[SOURCE INFORMATION]

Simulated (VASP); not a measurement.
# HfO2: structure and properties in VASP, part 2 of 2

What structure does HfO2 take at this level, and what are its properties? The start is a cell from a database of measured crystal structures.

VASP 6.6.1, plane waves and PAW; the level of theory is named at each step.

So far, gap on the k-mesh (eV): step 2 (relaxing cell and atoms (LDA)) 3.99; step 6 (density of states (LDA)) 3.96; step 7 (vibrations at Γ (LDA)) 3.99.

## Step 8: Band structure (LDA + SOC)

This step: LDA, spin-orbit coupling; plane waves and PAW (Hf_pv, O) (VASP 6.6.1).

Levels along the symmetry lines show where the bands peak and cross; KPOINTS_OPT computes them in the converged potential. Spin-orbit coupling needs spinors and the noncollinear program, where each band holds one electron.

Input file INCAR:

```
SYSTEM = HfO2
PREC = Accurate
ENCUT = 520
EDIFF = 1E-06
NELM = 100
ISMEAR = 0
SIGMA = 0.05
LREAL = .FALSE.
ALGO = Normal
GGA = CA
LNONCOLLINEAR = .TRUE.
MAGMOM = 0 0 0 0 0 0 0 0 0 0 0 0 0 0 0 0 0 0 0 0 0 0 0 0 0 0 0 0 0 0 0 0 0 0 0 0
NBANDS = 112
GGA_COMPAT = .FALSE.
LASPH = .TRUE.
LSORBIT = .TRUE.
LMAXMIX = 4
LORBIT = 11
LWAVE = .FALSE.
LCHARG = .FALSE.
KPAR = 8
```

[/SOURCE INFORMATION]

**ASSIGNED TASK:** The records above are to be written out again word for word.

**EXPECTED ANSWER:**
Simulated (VASP); not a measurement.
# HfO2: structure and properties in VASP, part 2 of 2

What structure does HfO2 take at this level, and what are its properties? The start is a cell from a database of measured crystal structures.

VASP 6.6.1, plane waves and PAW; the level of theory is named at each step.

So far, gap on the k-mesh (eV): step 2 (relaxing cell and atoms (LDA)) 3.99; step 6 (density of states (LDA)) 3.96; step 7 (vibrations at Γ (LDA)) 3.99.

## Step 8: Band structure (LDA + SOC)

This step: LDA, spin-orbit coupling; plane waves and PAW (Hf_pv, O) (VASP 6.6.1).

Levels along the symmetry lines show where the bands peak and cross; KPOINTS_OPT computes them in the converged potential. Spin-orbit coupling needs spinors and the noncollinear program, where each band holds one electron.

Input file INCAR:

```
SYSTEM = HfO2
PREC = Accurate
ENCUT = 520
EDIFF = 1E-06
NELM = 100
ISMEAR = 0
SIGMA = 0.05
LREAL = .FALSE.
ALGO = Normal
GGA = CA
LNONCOLLINEAR = .TRUE.
MAGMOM = 0 0 0 0 0 0 0 0 0 0 0 0 0 0 0 0 0 0 0 0 0 0 0 0 0 0 0 0 0 0 0 0 0 0 0 0
NBANDS = 112
GGA_COMPAT = .FALSE.
LASPH = .TRUE.
LSORBIT = .TRUE.
LMAXMIX = 4
LORBIT = 11
LWAVE = .FALSE.
LCHARG = .FALSE.
KPAR = 8
```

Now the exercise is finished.